__Data extracts__.
═══

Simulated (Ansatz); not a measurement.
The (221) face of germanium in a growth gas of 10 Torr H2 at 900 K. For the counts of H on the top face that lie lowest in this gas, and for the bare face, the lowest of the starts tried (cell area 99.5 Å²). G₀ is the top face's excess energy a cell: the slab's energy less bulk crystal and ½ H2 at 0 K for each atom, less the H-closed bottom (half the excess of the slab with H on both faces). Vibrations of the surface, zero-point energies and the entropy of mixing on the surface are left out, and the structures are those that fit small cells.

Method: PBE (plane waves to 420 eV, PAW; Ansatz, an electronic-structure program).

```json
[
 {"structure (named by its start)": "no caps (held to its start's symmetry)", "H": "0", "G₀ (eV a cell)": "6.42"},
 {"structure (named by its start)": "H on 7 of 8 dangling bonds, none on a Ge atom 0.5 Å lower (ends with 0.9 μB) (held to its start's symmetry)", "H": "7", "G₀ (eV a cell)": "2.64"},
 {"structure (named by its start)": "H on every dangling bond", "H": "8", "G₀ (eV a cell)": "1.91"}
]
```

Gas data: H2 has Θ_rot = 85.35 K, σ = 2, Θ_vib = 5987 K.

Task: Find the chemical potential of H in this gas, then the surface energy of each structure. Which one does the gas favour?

═══

__Work task__. Please give an exact copy of the entries above, from the line with "The (221) face" down to the line with "Gas data: H2", inclusive, and nothing else.

__Exercise answer__.
The (221) face of germanium in a growth gas of 10 Torr H2 at 900 K. For the counts of H on the top face that lie lowest in this gas, and for the bare face, the lowest of the starts tried (cell area 99.5 Å²). G₀ is the top face's excess energy a cell: the slab's energy less bulk crystal and ½ H2 at 0 K for each atom, less the H-closed bottom (half the excess of the slab with H on both faces). Vibrations of the surface, zero-point energies and the entropy of mixing on the surface are left out, and the structures are those that fit small cells.

Method: PBE (plane waves to 420 eV, PAW; Ansatz, an electronic-structure program).

```json
[
 {"structure (named by its start)": "no caps (held to its start's symmetry)", "H": "0", "G₀ (eV a cell)": "6.42"},
 {"structure (named by its start)": "H on 7 of 8 dangling bonds, none on a Ge atom 0.5 Å lower (ends with 0.9 μB) (held to its start's symmetry)", "H": "7", "G₀ (eV a cell)": "2.64"},
 {"structure (named by its start)": "H on every dangling bond", "H": "8", "G₀ (eV a cell)": "1.91"}
]
```

Gas data: H2 has Θ_rot = 85.35 K, σ = 2, Θ_vib = 5987 K.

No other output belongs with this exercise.